- RAW DATA:
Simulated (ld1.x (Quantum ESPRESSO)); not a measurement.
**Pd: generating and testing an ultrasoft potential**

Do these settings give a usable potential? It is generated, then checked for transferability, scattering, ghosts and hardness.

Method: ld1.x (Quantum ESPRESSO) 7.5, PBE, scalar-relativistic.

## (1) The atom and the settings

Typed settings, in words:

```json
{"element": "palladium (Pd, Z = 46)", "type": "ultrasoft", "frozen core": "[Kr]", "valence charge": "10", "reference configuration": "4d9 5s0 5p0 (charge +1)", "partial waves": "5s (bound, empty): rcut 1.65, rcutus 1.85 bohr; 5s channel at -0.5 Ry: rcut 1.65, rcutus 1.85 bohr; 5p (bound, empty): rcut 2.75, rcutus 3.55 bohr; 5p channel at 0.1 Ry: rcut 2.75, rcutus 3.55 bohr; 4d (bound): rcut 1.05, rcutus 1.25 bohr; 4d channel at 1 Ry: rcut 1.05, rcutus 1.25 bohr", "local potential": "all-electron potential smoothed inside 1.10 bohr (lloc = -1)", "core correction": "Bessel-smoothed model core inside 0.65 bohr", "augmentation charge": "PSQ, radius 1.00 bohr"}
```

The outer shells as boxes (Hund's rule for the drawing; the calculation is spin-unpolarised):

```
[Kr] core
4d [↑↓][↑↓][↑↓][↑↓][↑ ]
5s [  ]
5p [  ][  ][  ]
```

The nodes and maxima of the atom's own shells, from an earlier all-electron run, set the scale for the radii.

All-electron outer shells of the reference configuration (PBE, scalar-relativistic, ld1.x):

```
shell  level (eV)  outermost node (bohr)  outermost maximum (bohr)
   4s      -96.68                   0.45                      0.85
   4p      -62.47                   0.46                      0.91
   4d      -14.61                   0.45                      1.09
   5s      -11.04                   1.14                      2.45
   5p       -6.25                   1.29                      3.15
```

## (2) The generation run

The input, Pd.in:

- BRIEF: Please copy, exactly as written, every line in the listing above from the line with "Do these settings" up to and including the line with "The outer shells".

- WORKED SOLUTION:
Do these settings give a usable potential? It is generated, then checked for transferability, scattering, ghosts and hardness.

Method: ld1.x (Quantum ESPRESSO) 7.5, PBE, scalar-relativistic.

## (1) The atom and the settings

Typed settings, in words:

```json
{"element": "palladium (Pd, Z = 46)", "type": "ultrasoft", "frozen core": "[Kr]", "valence charge": "10", "reference configuration": "4d9 5s0 5p0 (charge +1)", "partial waves": "5s (bound, empty): rcut 1.65, rcutus 1.85 bohr; 5s channel at -0.5 Ry: rcut 1.65, rcutus 1.85 bohr; 5p (bound, empty): rcut 2.75, rcutus 3.55 bohr; 5p channel at 0.1 Ry: rcut 2.75, rcutus 3.55 bohr; 4d (bound): rcut 1.05, rcutus 1.25 bohr; 4d channel at 1 Ry: rcut 1.05, rcutus 1.25 bohr", "local potential": "all-electron potential smoothed inside 1.10 bohr (lloc = -1)", "core correction": "Bessel-smoothed model core inside 0.65 bohr", "augmentation charge": "PSQ, radius 1.00 bohr"}
```

The outer shells as boxes (Hund's rule for the drawing; the calculation is spin-unpolarised):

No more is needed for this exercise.